— Assignment —
Copy the lines exactly as they appear, starting with the first line of the records and ending with the line that contains "Question: by how".

— Data provided —
────────────────────────────────────────

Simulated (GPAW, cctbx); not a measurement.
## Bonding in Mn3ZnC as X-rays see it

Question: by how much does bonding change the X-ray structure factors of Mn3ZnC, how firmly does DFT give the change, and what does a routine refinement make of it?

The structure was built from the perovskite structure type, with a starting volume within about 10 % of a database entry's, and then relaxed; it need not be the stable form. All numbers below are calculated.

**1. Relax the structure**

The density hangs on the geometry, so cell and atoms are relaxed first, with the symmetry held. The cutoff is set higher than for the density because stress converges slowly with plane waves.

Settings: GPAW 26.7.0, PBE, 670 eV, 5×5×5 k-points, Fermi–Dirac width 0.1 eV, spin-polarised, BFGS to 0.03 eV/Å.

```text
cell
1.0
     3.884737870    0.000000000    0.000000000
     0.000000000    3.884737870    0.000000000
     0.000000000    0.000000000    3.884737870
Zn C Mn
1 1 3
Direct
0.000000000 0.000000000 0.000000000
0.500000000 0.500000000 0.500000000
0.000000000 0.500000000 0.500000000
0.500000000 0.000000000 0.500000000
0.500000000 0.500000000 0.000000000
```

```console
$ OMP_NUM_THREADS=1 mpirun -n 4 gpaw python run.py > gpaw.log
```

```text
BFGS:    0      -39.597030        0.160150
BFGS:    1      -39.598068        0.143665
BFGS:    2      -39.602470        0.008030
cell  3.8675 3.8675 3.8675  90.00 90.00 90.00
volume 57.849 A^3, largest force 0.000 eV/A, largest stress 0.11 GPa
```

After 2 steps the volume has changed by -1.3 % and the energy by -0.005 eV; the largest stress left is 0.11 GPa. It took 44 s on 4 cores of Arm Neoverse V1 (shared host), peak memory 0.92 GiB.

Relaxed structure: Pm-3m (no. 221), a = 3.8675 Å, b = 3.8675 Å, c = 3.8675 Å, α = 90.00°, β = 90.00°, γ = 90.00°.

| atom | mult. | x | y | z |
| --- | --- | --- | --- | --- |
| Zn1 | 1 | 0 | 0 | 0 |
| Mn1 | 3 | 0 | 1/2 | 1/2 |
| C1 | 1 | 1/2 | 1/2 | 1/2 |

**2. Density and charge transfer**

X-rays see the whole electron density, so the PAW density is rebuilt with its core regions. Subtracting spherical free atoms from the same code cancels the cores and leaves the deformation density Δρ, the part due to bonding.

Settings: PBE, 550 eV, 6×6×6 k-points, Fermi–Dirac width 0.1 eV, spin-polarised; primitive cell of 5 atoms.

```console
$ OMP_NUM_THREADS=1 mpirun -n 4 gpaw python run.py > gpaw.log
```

────────────────────────────────────────

— Exercise output —
Simulated (GPAW, cctbx); not a measurement.
## Bonding in Mn3ZnC as X-rays see it

Question: by how much does bonding change the X-ray structure factors of Mn3ZnC, how firmly does DFT give the change, and what does a routine refinement make of it?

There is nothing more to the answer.